Assigned task |
Nothing outside the range is wanted. Repeat exactly the lines below from the one with "It goes back" through the one with "## (3) Rough".

Entries supplied |
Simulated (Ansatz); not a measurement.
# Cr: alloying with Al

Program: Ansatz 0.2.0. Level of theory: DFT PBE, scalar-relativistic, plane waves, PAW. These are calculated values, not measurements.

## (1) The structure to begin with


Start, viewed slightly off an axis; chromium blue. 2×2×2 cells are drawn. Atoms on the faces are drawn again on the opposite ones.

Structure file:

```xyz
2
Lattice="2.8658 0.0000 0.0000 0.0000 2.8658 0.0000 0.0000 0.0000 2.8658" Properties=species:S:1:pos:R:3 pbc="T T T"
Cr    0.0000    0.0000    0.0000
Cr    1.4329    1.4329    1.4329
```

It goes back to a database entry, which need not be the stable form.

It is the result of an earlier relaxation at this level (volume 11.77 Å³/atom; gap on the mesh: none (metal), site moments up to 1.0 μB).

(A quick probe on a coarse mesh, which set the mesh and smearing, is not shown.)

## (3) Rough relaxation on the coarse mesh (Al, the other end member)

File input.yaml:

Expected answer |
It goes back to a database entry, which need not be the stable form.

It is the result of an earlier relaxation at this level (volume 11.77 Å³/atom; gap on the mesh: none (metal), site moments up to 1.0 μB).

(A quick probe on a coarse mesh, which set the mesh and smearing, is not shown.)

## (3) Rough relaxation on the coarse mesh (Al, the other end member)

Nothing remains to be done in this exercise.